== Requirement ==
Only the first line of the listing and the lines after it, up to and including the one containing "How does 1T-MgCl2, 1", should be retyped exactly.

== Record extracts ==
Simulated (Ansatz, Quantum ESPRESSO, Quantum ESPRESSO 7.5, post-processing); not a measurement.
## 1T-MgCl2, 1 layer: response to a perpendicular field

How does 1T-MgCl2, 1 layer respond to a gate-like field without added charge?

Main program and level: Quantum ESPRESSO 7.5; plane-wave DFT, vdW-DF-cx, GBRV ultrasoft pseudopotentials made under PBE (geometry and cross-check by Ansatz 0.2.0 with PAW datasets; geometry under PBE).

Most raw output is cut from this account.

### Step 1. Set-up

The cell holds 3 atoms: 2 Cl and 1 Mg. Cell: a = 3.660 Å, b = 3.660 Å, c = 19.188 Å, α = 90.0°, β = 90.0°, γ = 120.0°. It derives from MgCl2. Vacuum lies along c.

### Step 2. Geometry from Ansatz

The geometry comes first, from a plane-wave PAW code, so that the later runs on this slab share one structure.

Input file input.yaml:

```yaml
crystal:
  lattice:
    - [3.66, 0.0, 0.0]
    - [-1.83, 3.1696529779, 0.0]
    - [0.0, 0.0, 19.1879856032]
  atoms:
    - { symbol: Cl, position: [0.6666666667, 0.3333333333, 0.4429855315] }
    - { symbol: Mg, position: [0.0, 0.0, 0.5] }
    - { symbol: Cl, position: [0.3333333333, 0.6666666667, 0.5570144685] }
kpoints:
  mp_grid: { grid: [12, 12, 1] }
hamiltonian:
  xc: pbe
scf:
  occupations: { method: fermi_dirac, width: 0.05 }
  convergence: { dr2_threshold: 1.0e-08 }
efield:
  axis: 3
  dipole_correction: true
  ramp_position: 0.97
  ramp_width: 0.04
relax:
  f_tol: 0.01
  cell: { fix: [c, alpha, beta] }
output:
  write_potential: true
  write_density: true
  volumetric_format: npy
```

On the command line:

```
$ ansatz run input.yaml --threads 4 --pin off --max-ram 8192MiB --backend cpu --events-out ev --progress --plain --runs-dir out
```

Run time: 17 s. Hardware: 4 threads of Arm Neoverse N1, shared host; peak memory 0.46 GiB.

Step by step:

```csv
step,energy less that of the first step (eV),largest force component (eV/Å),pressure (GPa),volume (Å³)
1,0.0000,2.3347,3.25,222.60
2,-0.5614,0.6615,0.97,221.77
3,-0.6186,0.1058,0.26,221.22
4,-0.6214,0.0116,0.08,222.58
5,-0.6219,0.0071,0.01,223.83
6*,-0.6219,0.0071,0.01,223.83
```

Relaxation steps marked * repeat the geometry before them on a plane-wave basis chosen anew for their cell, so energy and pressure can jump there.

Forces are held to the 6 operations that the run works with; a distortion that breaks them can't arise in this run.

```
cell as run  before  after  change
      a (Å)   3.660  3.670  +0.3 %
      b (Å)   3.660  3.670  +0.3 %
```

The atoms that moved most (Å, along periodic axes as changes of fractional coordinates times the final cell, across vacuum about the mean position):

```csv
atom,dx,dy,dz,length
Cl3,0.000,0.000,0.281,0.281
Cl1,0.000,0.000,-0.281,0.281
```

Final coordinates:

== Written response ==
Simulated (Ansatz, Quantum ESPRESSO, Quantum ESPRESSO 7.5, post-processing); not a measurement.
## 1T-MgCl2, 1 layer: response to a perpendicular field

How does 1T-MgCl2, 1 layer respond to a gate-like field without added charge?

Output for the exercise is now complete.